WORK REQUEST: Output each entry exactly as written.

DATASET EXCERPTS:
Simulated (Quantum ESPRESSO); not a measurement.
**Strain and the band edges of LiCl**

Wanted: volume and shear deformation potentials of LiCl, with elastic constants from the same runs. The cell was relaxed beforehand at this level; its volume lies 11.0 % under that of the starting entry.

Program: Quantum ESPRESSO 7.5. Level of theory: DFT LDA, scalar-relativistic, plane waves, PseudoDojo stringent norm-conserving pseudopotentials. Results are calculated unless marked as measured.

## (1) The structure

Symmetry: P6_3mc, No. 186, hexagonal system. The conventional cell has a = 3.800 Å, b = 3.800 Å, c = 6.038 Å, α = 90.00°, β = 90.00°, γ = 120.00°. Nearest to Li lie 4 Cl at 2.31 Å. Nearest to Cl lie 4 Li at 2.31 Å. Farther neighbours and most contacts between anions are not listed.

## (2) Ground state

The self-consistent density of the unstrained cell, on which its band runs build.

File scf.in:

WORKED SOLUTION:
Simulated (Quantum ESPRESSO); not a measurement.
**Strain and the band edges of LiCl**

Wanted: volume and shear deformation potentials of LiCl, with elastic constants from the same runs. The cell was relaxed beforehand at this level; its volume lies 11.0 % under that of the starting entry.

Program: Quantum ESPRESSO 7.5. Level of theory: DFT LDA, scalar-relativistic, plane waves, PseudoDojo stringent norm-conserving pseudopotentials. Results are calculated unless marked as measured.

## (1) The structure

Symmetry: P6_3mc, No. 186, hexagonal system. The conventional cell has a = 3.800 Å, b = 3.800 Å, c = 6.038 Å, α = 90.00°, β = 90.00°, γ = 120.00°. Nearest to Li lie 4 Cl at 2.31 Å. Nearest to Cl lie 4 Li at 2.31 Å. Farther neighbours and most contacts between anions are not listed.

## (2) Ground state

The self-consistent density of the unstrained cell, on which its band runs build.

File scf.in:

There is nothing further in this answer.